- Dataset records -
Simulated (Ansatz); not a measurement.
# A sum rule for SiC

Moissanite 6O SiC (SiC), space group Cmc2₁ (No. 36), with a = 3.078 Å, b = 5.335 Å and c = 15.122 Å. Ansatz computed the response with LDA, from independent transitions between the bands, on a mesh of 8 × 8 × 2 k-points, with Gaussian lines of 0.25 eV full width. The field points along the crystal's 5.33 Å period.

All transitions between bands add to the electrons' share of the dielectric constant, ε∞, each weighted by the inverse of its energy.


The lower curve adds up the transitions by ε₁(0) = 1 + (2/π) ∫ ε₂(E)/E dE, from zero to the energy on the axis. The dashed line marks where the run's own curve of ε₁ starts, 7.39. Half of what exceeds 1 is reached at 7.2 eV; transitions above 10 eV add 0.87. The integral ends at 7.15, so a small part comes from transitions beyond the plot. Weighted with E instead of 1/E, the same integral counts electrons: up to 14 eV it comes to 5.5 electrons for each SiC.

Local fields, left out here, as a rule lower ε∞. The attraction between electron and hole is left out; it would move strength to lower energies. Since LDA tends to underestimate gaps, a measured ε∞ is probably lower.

- Work request -
For this exercise, repeat exactly the lines of the data above from the one with "# A sum rule for SiC" down to the one with "The lower curve", both end lines included.

- Exercise response -
# A sum rule for SiC

Moissanite 6O SiC (SiC), space group Cmc2₁ (No. 36), with a = 3.078 Å, b = 5.335 Å and c = 15.122 Å. Ansatz computed the response with LDA, from independent transitions between the bands, on a mesh of 8 × 8 × 2 k-points, with Gaussian lines of 0.25 eV full width. The field points along the crystal's 5.33 Å period.

All transitions between bands add to the electrons' share of the dielectric constant, ε∞, each weighted by the inverse of its energy.


The lower curve adds up the transitions by ε₁(0) = 1 + (2/π) ∫ ε₂(E)/E dE, from zero to the energy on the axis. The dashed line marks where the run's own curve of ε₁ starts, 7.39. Half of what exceeds 1 is reached at 7.2 eV; transitions above 10 eV add 0.87. The integral ends at 7.15, so a small part comes from transitions beyond the plot. Weighted with E instead of 1/E, the same integral counts electrons: up to 14 eV it comes to 5.5 electrons for each SiC.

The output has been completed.